What do the lines say, reproduced word for word, from the first of the entries below through the line bearing "Relaxed cell: Pm-3m, a"?

______________________________
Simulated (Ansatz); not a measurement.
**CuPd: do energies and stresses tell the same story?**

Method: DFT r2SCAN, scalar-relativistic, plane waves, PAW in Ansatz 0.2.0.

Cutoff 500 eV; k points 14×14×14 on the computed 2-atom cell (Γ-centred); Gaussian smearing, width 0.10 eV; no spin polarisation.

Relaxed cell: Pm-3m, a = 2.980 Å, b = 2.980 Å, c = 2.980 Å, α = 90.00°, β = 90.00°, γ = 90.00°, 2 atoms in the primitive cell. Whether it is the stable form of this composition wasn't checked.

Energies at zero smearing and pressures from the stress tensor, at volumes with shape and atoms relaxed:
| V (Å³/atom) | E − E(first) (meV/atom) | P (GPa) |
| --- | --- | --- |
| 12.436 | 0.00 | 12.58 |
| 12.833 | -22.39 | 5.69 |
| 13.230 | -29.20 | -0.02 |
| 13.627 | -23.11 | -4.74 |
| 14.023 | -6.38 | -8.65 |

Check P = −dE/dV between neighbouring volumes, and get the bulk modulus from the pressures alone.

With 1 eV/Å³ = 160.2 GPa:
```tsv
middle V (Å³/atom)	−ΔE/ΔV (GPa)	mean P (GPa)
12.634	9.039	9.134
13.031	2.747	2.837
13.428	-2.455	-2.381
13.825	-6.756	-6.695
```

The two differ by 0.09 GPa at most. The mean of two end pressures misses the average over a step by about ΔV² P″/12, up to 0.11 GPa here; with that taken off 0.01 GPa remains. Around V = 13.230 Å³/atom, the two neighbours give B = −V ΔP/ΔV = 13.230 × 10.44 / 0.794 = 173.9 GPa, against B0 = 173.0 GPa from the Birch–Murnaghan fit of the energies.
______________________________

◆ **Written answer**
Simulated (Ansatz); not a measurement.
**CuPd: do energies and stresses tell the same story?**

Method: DFT r2SCAN, scalar-relativistic, plane waves, PAW in Ansatz 0.2.0.

Cutoff 500 eV; k points 14×14×14 on the computed 2-atom cell (Γ-centred); Gaussian smearing, width 0.10 eV; no spin polarisation.

Relaxed cell: Pm-3m, a = 2.980 Å, b = 2.980 Å, c = 2.980 Å, α = 90.00°, β = 90.00°, γ = 90.00°, 2 atoms in the primitive cell. Whether it is the stable form of this composition wasn't checked.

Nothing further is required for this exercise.